* Activity: The answer must be an exact copy of every entry.

--

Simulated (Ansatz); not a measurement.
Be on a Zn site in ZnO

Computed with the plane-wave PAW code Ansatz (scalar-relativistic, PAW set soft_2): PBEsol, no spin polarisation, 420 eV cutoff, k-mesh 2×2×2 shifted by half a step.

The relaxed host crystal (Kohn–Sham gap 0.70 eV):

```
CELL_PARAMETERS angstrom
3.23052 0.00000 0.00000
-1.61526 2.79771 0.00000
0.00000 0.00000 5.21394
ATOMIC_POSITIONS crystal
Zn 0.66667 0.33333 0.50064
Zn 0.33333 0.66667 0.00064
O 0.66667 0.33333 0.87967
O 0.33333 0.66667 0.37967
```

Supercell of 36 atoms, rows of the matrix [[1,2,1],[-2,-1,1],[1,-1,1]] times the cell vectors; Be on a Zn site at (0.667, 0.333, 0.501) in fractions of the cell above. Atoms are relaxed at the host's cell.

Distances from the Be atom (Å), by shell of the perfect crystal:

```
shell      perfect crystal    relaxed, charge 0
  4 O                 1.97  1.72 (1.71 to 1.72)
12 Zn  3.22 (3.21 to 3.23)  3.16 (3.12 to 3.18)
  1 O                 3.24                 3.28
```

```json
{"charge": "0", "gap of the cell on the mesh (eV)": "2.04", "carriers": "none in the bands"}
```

--

* Written response:
Simulated (Ansatz); not a measurement.
Be on a Zn site in ZnO

Computed with the plane-wave PAW code Ansatz (scalar-relativistic, PAW set soft_2): PBEsol, no spin polarisation, 420 eV cutoff, k-mesh 2×2×2 shifted by half a step.

The relaxed host crystal (Kohn–Sham gap 0.70 eV):

```
CELL_PARAMETERS angstrom
3.23052 0.00000 0.00000
-1.61526 2.79771 0.00000
0.00000 0.00000 5.21394
ATOMIC_POSITIONS crystal
Zn 0.66667 0.33333 0.50064
Zn 0.33333 0.66667 0.00064
O 0.66667 0.33333 0.87967
O 0.33333 0.66667 0.37967
```

Supercell of 36 atoms, rows of the matrix [[1,2,1],[-2,-1,1],[1,-1,1]] times the cell vectors; Be on a Zn site at (0.667, 0.333, 0.501) in fractions of the cell above. Atoms are relaxed at the host's cell.

Distances from the Be atom (Å), by shell of the perfect crystal:

```
shell      perfect crystal    relaxed, charge 0
  4 O                 1.97  1.72 (1.71 to 1.72)
12 Zn  3.22 (3.21 to 3.23)  3.16 (3.12 to 3.18)
  1 O                 3.24                 3.28
```

```json
{"charge": "0", "gap of the cell on the mesh (eV)": "2.04", "carriers": "none in the bands"}
```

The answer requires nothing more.